━━ GIVEN RECORDS
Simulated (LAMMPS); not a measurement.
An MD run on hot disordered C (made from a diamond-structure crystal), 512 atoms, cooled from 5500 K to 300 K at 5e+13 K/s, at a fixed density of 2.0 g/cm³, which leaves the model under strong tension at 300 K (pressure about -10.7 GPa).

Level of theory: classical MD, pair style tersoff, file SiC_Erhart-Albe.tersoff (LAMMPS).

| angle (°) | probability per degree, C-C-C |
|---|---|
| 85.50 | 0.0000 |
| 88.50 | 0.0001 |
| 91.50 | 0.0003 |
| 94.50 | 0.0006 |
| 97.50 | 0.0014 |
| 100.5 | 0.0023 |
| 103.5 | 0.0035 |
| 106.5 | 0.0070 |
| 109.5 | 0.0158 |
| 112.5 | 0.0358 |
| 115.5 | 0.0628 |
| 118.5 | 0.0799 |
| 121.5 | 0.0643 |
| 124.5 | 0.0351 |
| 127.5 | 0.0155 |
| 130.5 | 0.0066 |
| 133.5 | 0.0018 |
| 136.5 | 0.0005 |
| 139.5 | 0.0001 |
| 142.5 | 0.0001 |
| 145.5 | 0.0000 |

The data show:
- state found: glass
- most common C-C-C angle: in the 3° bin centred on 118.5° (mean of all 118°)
━━━━

REQUIRED ACTION: Give the data again, unchanged in every line.

SOLUTION:
Simulated (LAMMPS); not a measurement.
An MD run on hot disordered C (made from a diamond-structure crystal), 512 atoms, cooled from 5500 K to 300 K at 5e+13 K/s, at a fixed density of 2.0 g/cm³, which leaves the model under strong tension at 300 K (pressure about -10.7 GPa).

Level of theory: classical MD, pair style tersoff, file SiC_Erhart-Albe.tersoff (LAMMPS).

| angle (°) | probability per degree, C-C-C |
|---|---|
| 85.50 | 0.0000 |
| 88.50 | 0.0001 |
| 91.50 | 0.0003 |
| 94.50 | 0.0006 |
| 97.50 | 0.0014 |
| 100.5 | 0.0023 |
| 103.5 | 0.0035 |
| 106.5 | 0.0070 |
| 109.5 | 0.0158 |
| 112.5 | 0.0358 |
| 115.5 | 0.0628 |
| 118.5 | 0.0799 |
| 121.5 | 0.0643 |
| 124.5 | 0.0351 |
| 127.5 | 0.0155 |
| 130.5 | 0.0066 |
| 133.5 | 0.0018 |
| 136.5 | 0.0005 |
| 139.5 | 0.0001 |
| 142.5 | 0.0001 |
| 145.5 | 0.0000 |

The data show:
- state found: glass
- most common C-C-C angle: in the 3° bin centred on 118.5° (mean of all 118°)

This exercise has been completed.